Data for review:
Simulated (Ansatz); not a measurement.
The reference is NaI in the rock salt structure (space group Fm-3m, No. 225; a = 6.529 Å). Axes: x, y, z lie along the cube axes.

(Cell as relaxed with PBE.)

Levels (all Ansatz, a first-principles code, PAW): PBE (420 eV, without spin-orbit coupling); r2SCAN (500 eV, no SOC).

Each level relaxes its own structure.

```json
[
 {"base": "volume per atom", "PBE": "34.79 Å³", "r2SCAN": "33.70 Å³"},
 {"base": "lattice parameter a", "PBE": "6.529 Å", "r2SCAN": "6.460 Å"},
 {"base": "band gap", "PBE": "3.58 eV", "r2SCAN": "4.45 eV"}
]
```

Assigned task: Transcribe all of the material exactly as it appears.

Your solution:
Simulated (Ansatz); not a measurement.
The reference is NaI in the rock salt structure (space group Fm-3m, No. 225; a = 6.529 Å). Axes: x, y, z lie along the cube axes.

(Cell as relaxed with PBE.)

Levels (all Ansatz, a first-principles code, PAW): PBE (420 eV, without spin-orbit coupling); r2SCAN (500 eV, no SOC).

Each level relaxes its own structure.

```json
[
 {"base": "volume per atom", "PBE": "34.79 Å³", "r2SCAN": "33.70 Å³"},
 {"base": "lattice parameter a", "PBE": "6.529 Å", "r2SCAN": "6.460 Å"},
 {"base": "band gap", "PBE": "3.58 eV", "r2SCAN": "4.45 eV"}
]
```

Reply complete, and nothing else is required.